Exercise >>
Begin with the first line of the entries below and reproduce each line exactly, ending with the line that holds "Level of theory: LDA".

(Beginning of Information provided)
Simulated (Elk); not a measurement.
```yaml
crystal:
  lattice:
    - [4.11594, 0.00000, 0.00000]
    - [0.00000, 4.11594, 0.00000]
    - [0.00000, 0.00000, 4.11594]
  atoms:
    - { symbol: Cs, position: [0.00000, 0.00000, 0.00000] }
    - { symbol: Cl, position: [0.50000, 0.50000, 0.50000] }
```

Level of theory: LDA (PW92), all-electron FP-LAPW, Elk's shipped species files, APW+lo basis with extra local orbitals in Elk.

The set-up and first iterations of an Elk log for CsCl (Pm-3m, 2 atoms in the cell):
(End of Information provided)

Answer area >>
Simulated (Elk); not a measurement.
```yaml
crystal:
  lattice:
    - [4.11594, 0.00000, 0.00000]
    - [0.00000, 4.11594, 0.00000]
    - [0.00000, 0.00000, 4.11594]
  atoms:
    - { symbol: Cs, position: [0.00000, 0.00000, 0.00000] }
    - { symbol: Cl, position: [0.50000, 0.50000, 0.50000] }
```

Level of theory: LDA (PW92), all-electron FP-LAPW, Elk's shipped species files, APW+lo basis with extra local orbitals in Elk.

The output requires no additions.